Work request
Write the data below out in full, exactly as it stands.

Recorded data
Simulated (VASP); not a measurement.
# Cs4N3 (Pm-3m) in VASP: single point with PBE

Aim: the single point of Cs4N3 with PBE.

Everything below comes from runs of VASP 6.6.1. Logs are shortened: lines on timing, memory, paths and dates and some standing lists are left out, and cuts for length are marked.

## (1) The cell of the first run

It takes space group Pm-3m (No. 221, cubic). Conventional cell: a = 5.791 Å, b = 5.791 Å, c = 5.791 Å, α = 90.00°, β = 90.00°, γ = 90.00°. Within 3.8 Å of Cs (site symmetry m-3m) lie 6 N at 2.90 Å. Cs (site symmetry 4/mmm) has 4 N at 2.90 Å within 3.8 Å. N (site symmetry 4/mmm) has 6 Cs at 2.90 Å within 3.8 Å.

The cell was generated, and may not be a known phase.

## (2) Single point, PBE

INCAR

Solution
Simulated (VASP); not a measurement.
# Cs4N3 (Pm-3m) in VASP: single point with PBE

Aim: the single point of Cs4N3 with PBE.

Everything below comes from runs of VASP 6.6.1. Logs are shortened: lines on timing, memory, paths and dates and some standing lists are left out, and cuts for length are marked.

## (1) The cell of the first run

It takes space group Pm-3m (No. 221, cubic). Conventional cell: a = 5.791 Å, b = 5.791 Å, c = 5.791 Å, α = 90.00°, β = 90.00°, γ = 90.00°. Within 3.8 Å of Cs (site symmetry m-3m) lie 6 N at 2.90 Å. Cs (site symmetry 4/mmm) has 4 N at 2.90 Å within 3.8 Å. N (site symmetry 4/mmm) has 6 Cs at 2.90 Å within 3.8 Å.

The cell was generated, and may not be a known phase.

## (2) Single point, PBE

INCAR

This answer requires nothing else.